■ ■ ■ ■ ■ ■ ■

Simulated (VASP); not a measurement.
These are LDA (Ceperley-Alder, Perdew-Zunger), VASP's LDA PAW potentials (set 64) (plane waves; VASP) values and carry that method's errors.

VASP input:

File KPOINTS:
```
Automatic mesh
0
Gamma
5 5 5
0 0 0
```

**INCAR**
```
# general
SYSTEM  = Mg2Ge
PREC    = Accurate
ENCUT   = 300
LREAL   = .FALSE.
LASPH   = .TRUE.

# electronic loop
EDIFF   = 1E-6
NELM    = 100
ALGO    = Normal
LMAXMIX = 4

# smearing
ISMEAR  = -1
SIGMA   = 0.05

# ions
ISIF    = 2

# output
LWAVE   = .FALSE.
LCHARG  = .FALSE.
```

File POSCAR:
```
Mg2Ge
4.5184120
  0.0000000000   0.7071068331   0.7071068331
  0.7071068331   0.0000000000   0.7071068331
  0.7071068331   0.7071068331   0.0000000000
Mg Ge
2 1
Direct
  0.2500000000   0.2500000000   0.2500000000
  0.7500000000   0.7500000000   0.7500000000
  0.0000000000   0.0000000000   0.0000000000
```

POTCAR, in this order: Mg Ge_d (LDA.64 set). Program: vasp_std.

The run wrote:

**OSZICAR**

■ ■ ■ ■ ■ ■ ■

**Work item:** Print the data in full. Match it exactly.

**Answer space:**
Simulated (VASP); not a measurement.
These are LDA (Ceperley-Alder, Perdew-Zunger), VASP's LDA PAW potentials (set 64) (plane waves; VASP) values and carry that method's errors.

VASP input:

File KPOINTS:
```
Automatic mesh
0
Gamma
5 5 5
0 0 0
```

**INCAR**
```
# general
SYSTEM  = Mg2Ge
PREC    = Accurate
ENCUT   = 300
LREAL   = .FALSE.
LASPH   = .TRUE.

# electronic loop
EDIFF   = 1E-6
NELM    = 100
ALGO    = Normal
LMAXMIX = 4

# smearing
ISMEAR  = -1
SIGMA   = 0.05

# ions
ISIF    = 2

# output
LWAVE   = .FALSE.
LCHARG  = .FALSE.
```

File POSCAR:
```
Mg2Ge
4.5184120
  0.0000000000   0.7071068331   0.7071068331
  0.7071068331   0.0000000000   0.7071068331
  0.7071068331   0.7071068331   0.0000000000
Mg Ge
2 1
Direct
  0.2500000000   0.2500000000   0.2500000000
  0.7500000000   0.7500000000   0.7500000000
  0.0000000000   0.0000000000   0.0000000000
```

POTCAR, in this order: Mg Ge_d (LDA.64 set). Program: vasp_std.

The run wrote:

**OSZICAR**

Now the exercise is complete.